• ENTRIES SHOWN
┄┄┄┄┄┄┄┄┄┄┄┄┄┄┄┄┄┄┄┄

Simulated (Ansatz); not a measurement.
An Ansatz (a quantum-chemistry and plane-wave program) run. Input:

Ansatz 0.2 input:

┄┄┄┄┄┄┄┄┄┄┄┄┄┄┄┄┄┄┄┄

• REQUIRED ACTION
Repeat all of the material above exactly, with no line dropped.

• TASK SOLUTION
Simulated (Ansatz); not a measurement.
An Ansatz (a quantum-chemistry and plane-wave program) run. Input:

Ansatz 0.2 input:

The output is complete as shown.